DATA FOR REVIEW =
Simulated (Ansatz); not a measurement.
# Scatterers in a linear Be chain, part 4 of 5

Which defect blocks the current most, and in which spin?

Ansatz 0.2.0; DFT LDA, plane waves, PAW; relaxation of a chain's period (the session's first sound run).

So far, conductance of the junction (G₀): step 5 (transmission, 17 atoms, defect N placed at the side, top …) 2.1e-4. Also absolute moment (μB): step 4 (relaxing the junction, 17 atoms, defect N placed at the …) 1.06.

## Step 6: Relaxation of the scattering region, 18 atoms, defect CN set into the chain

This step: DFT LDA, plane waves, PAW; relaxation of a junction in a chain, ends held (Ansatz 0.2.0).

WORK ORDER = A verbatim copy of the listing is to be returned in full.

YOUR RESPONSE =
Simulated (Ansatz); not a measurement.
# Scatterers in a linear Be chain, part 4 of 5

Which defect blocks the current most, and in which spin?

Ansatz 0.2.0; DFT LDA, plane waves, PAW; relaxation of a chain's period (the session's first sound run).

So far, conductance of the junction (G₀): step 5 (transmission, 17 atoms, defect N placed at the side, top …) 2.1e-4. Also absolute moment (μB): step 4 (relaxing the junction, 17 atoms, defect N placed at the …) 1.06.

## Step 6: Relaxation of the scattering region, 18 atoms, defect CN set into the chain

This step: DFT LDA, plane waves, PAW; relaxation of a junction in a chain, ends held (Ansatz 0.2.0).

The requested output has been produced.